_Source information_.
+ + +

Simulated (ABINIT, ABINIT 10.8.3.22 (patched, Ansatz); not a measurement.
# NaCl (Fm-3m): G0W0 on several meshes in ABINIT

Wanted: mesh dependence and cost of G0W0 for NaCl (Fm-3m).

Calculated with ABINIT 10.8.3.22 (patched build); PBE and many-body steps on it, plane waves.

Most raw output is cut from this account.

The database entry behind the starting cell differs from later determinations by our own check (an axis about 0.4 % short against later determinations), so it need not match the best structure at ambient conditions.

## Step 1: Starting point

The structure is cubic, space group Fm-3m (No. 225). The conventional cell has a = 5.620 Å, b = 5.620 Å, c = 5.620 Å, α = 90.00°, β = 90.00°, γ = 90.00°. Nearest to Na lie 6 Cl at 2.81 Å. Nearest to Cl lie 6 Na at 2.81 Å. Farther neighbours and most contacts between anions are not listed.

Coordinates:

+ + +

_Required action_. Each record must be returned in full and exactly.

_Task solution_.
Simulated (ABINIT, ABINIT 10.8.3.22 (patched, Ansatz); not a measurement.
# NaCl (Fm-3m): G0W0 on several meshes in ABINIT

Wanted: mesh dependence and cost of G0W0 for NaCl (Fm-3m).

Calculated with ABINIT 10.8.3.22 (patched build); PBE and many-body steps on it, plane waves.

Most raw output is cut from this account.

The database entry behind the starting cell differs from later determinations by our own check (an axis about 0.4 % short against later determinations), so it need not match the best structure at ambient conditions.

## Step 1: Starting point

The structure is cubic, space group Fm-3m (No. 225). The conventional cell has a = 5.620 Å, b = 5.620 Å, c = 5.620 Å, α = 90.00°, β = 90.00°, γ = 90.00°. Nearest to Na lie 6 Cl at 2.81 Å. Nearest to Cl lie 6 Na at 2.81 Å. Farther neighbours and most contacts between anions are not listed.

Coordinates:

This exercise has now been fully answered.